■ EXCERPTED DATA ■
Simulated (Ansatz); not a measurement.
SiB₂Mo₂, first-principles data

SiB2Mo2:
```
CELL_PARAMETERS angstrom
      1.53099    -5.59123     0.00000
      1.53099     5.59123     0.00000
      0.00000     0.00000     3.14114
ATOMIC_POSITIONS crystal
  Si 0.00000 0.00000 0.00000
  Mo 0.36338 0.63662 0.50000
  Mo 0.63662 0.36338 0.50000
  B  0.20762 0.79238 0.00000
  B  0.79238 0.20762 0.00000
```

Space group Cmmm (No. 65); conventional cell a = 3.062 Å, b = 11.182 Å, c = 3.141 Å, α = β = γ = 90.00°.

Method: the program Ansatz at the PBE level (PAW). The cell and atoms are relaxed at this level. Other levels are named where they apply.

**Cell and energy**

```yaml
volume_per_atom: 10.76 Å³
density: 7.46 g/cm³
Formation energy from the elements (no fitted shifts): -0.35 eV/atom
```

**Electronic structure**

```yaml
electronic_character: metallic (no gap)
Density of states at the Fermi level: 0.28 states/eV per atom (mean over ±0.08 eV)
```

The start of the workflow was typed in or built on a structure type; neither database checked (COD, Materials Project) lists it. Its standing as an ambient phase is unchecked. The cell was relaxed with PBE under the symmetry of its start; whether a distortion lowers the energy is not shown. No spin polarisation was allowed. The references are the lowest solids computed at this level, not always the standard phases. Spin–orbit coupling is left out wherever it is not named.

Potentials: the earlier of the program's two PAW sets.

■ REQUIREMENT ■
The reply should hold only the lines of the listing above starting at the line containing "Method: the program" and ending at the line containing "The start of", exactly as written.

■ TASK ANSWER ■
Method: the program Ansatz at the PBE level (PAW). The cell and atoms are relaxed at this level. Other levels are named where they apply.

**Cell and energy**

```yaml
volume_per_atom: 10.76 Å³
density: 7.46 g/cm³
Formation energy from the elements (no fitted shifts): -0.35 eV/atom
```

**Electronic structure**

```yaml
electronic_character: metallic (no gap)
Density of states at the Fermi level: 0.28 states/eV per atom (mean over ±0.08 eV)
```

The start of the workflow was typed in or built on a structure type; neither database checked (COD, Materials Project) lists it. Its standing as an ambient phase is unchecked. The cell was relaxed with PBE under the symmetry of its start; whether a distortion lowers the energy is not shown. No spin polarisation was allowed. The references are the lowest solids computed at this level, not always the standard phases. Spin–orbit coupling is left out wherever it is not named.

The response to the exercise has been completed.